The listing below is to be reproduced in full, character for character.

[[ SUPPLIED RECORDS open ]]
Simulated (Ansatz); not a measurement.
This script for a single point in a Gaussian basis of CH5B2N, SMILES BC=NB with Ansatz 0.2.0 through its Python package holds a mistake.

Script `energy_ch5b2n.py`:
[[ SUPPLIED RECORDS closed ]]

RESPONSE AREA
Simulated (Ansatz); not a measurement.
This script for a single point in a Gaussian basis of CH5B2N, SMILES BC=NB with Ansatz 0.2.0 through its Python package holds a mistake.

Script `energy_ch5b2n.py`:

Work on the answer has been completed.